**WORK INSTRUCTION**
Extract, without alteration, each line from the start of the listing to the line bearing "Electrons near each".

*** Block opens ***

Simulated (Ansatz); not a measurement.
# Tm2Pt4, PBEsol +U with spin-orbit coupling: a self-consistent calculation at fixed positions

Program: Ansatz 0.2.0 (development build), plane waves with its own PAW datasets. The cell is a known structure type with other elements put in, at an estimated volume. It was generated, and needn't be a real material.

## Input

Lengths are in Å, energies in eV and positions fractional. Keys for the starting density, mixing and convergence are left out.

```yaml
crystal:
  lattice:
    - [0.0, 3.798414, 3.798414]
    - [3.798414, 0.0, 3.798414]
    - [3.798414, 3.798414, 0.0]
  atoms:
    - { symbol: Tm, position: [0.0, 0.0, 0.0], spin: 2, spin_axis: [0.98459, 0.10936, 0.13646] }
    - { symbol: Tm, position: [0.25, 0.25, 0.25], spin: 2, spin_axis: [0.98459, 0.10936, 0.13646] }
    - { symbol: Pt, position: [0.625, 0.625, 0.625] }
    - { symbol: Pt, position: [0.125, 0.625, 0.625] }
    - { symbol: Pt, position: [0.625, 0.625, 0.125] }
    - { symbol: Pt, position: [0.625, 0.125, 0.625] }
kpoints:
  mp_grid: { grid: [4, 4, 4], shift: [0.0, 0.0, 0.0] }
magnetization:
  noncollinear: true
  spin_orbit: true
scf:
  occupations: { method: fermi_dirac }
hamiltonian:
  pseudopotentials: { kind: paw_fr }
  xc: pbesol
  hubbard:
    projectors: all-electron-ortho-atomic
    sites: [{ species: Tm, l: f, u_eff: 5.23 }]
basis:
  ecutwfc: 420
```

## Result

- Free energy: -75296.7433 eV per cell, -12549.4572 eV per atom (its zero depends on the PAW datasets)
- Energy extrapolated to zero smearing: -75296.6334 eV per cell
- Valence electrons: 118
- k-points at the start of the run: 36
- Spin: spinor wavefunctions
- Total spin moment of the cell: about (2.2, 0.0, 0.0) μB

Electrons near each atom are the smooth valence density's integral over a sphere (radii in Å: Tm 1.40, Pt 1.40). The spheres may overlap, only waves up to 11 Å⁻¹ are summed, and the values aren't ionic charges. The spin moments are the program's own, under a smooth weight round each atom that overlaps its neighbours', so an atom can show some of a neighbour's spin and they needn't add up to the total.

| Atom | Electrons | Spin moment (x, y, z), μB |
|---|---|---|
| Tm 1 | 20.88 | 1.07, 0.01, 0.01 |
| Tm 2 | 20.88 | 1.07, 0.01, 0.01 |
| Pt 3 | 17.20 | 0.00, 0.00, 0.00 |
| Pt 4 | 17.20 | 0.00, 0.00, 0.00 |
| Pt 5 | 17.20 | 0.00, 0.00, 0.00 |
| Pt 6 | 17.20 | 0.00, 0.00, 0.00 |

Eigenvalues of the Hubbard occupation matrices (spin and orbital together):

*** Block closes ***

**RESPONSE AREA**
Simulated (Ansatz); not a measurement.
# Tm2Pt4, PBEsol +U with spin-orbit coupling: a self-consistent calculation at fixed positions

Program: Ansatz 0.2.0 (development build), plane waves with its own PAW datasets. The cell is a known structure type with other elements put in, at an estimated volume. It was generated, and needn't be a real material.

## Input

Lengths are in Å, energies in eV and positions fractional. Keys for the starting density, mixing and convergence are left out.

```yaml
crystal:
  lattice:
    - [0.0, 3.798414, 3.798414]
    - [3.798414, 0.0, 3.798414]
    - [3.798414, 3.798414, 0.0]
  atoms:
    - { symbol: Tm, position: [0.0, 0.0, 0.0], spin: 2, spin_axis: [0.98459, 0.10936, 0.13646] }
    - { symbol: Tm, position: [0.25, 0.25, 0.25], spin: 2, spin_axis: [0.98459, 0.10936, 0.13646] }
    - { symbol: Pt, position: [0.625, 0.625, 0.625] }
    - { symbol: Pt, position: [0.125, 0.625, 0.625] }
    - { symbol: Pt, position: [0.625, 0.625, 0.125] }
    - { symbol: Pt, position: [0.625, 0.125, 0.625] }
kpoints:
  mp_grid: { grid: [4, 4, 4], shift: [0.0, 0.0, 0.0] }
magnetization:
  noncollinear: true
  spin_orbit: true
scf:
  occupations: { method: fermi_dirac }
hamiltonian:
  pseudopotentials: { kind: paw_fr }
  xc: pbesol
  hubbard:
    projectors: all-electron-ortho-atomic
    sites: [{ species: Tm, l: f, u_eff: 5.23 }]
basis:
  ecutwfc: 420
```

## Result

- Free energy: -75296.7433 eV per cell, -12549.4572 eV per atom (its zero depends on the PAW datasets)
- Energy extrapolated to zero smearing: -75296.6334 eV per cell
- Valence electrons: 118
- k-points at the start of the run: 36
- Spin: spinor wavefunctions
- Total spin moment of the cell: about (2.2, 0.0, 0.0) μB

Electrons near each atom are the smooth valence density's integral over a sphere (radii in Å: Tm 1.40, Pt 1.40). The spheres may overlap, only waves up to 11 Å⁻¹ are summed, and the values aren't ionic charges. The spin moments are the program's own, under a smooth weight round each atom that overlaps its neighbours', so an atom can show some of a neighbour's spin and they needn't add up to the total.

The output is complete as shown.